*** Begin section ***
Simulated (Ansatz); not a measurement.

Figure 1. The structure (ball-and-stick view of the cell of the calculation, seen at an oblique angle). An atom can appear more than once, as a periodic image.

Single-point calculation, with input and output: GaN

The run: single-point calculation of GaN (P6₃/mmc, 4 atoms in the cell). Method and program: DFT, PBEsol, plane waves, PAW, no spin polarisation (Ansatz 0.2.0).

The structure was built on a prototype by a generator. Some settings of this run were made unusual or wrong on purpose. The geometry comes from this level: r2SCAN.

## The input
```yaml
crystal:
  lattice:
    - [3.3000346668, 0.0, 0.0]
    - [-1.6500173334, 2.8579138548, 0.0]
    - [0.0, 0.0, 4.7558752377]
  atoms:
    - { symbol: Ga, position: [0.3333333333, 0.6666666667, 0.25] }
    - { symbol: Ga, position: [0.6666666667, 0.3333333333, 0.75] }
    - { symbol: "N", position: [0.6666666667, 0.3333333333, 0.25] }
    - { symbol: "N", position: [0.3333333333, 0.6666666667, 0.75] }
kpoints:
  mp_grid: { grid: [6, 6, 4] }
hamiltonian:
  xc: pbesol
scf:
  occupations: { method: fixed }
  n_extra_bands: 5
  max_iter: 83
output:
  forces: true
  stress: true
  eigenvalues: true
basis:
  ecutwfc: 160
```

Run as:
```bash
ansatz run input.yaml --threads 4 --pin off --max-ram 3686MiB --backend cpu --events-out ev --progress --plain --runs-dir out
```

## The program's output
*** End section ***

> ACTIVITY:
Restate, word for word and with nothing added, the lines from the beginning of the records above through the line that contains "The run: single-point".

> EXERCISE OUTPUT:
Simulated (Ansatz); not a measurement.

Figure 1. The structure (ball-and-stick view of the cell of the calculation, seen at an oblique angle). An atom can appear more than once, as a periodic image.

Single-point calculation, with input and output: GaN

The run: single-point calculation of GaN (P6₃/mmc, 4 atoms in the cell). Method and program: DFT, PBEsol, plane waves, PAW, no spin polarisation (Ansatz 0.2.0).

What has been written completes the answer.